## Required action
Give every line of the material again, exactly as written.

▶
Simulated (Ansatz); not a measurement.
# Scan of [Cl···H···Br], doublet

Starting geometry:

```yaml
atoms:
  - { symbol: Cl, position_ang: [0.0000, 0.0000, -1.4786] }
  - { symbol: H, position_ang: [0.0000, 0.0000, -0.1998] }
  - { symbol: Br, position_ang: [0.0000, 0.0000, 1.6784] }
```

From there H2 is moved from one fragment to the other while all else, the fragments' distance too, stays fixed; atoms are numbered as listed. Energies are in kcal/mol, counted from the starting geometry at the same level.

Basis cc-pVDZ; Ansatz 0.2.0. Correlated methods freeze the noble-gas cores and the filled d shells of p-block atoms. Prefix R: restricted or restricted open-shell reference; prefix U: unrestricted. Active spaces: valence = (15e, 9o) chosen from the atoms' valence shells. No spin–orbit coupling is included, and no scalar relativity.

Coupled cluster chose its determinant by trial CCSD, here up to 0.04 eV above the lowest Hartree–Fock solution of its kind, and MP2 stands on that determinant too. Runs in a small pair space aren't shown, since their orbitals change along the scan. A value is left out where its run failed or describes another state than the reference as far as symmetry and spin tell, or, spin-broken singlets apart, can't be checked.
◀

## Response
Simulated (Ansatz); not a measurement.
# Scan of [Cl···H···Br], doublet

Starting geometry:

```yaml
atoms:
  - { symbol: Cl, position_ang: [0.0000, 0.0000, -1.4786] }
  - { symbol: H, position_ang: [0.0000, 0.0000, -0.1998] }
  - { symbol: Br, position_ang: [0.0000, 0.0000, 1.6784] }
```

From there H2 is moved from one fragment to the other while all else, the fragments' distance too, stays fixed; atoms are numbered as listed. Energies are in kcal/mol, counted from the starting geometry at the same level.

Basis cc-pVDZ; Ansatz 0.2.0. Correlated methods freeze the noble-gas cores and the filled d shells of p-block atoms. Prefix R: restricted or restricted open-shell reference; prefix U: unrestricted. Active spaces: valence = (15e, 9o) chosen from the atoms' valence shells. No spin–orbit coupling is included, and no scalar relativity.

Coupled cluster chose its determinant by trial CCSD, here up to 0.04 eV above the lowest Hartree–Fock solution of its kind, and MP2 stands on that determinant too. Runs in a small pair space aren't shown, since their orbitals change along the scan. A value is left out where its run failed or describes another state than the reference as far as symmetry and spin tell, or, spin-broken singlets apart, can't be checked.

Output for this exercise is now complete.